= = = =
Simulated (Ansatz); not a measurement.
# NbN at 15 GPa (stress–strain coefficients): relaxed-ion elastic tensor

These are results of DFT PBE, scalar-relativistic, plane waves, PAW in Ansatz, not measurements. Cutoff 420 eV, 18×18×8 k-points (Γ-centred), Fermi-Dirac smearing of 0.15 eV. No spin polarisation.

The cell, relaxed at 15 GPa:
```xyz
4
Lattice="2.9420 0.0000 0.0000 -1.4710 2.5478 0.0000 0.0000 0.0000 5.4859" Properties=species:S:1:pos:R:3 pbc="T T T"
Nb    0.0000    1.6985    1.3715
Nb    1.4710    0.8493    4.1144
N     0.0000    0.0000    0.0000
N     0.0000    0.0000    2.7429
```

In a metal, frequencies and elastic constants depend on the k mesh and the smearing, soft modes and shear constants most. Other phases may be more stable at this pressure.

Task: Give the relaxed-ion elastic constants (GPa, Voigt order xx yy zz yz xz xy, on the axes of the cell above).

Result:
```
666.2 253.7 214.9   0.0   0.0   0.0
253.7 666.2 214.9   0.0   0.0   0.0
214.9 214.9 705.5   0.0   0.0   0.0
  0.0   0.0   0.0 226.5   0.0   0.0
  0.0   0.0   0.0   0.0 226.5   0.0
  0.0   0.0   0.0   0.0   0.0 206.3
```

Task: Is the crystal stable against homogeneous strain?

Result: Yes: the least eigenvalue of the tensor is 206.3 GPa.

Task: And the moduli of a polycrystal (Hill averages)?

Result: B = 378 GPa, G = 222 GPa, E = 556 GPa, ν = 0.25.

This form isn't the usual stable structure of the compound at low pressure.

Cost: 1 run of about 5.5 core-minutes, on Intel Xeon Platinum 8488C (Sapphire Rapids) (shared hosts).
= = = =

Working from the data above, extract solely the lines from the one containing "In a metal, frequencies" through the one containing "This form isn't", exactly as they appear, both included.

-- Task response --
In a metal, frequencies and elastic constants depend on the k mesh and the smearing, soft modes and shear constants most. Other phases may be more stable at this pressure.

Task: Give the relaxed-ion elastic constants (GPa, Voigt order xx yy zz yz xz xy, on the axes of the cell above).

Result:
```
666.2 253.7 214.9   0.0   0.0   0.0
253.7 666.2 214.9   0.0   0.0   0.0
214.9 214.9 705.5   0.0   0.0   0.0
  0.0   0.0   0.0 226.5   0.0   0.0
  0.0   0.0   0.0   0.0 226.5   0.0
  0.0   0.0   0.0   0.0   0.0 206.3
```

Task: Is the crystal stable against homogeneous strain?

Result: Yes: the least eigenvalue of the tensor is 206.3 GPa.

Task: And the moduli of a polycrystal (Hill averages)?

Result: B = 378 GPa, G = 222 GPa, E = 556 GPa, ν = 0.25.

This form isn't the usual stable structure of the compound at low pressure.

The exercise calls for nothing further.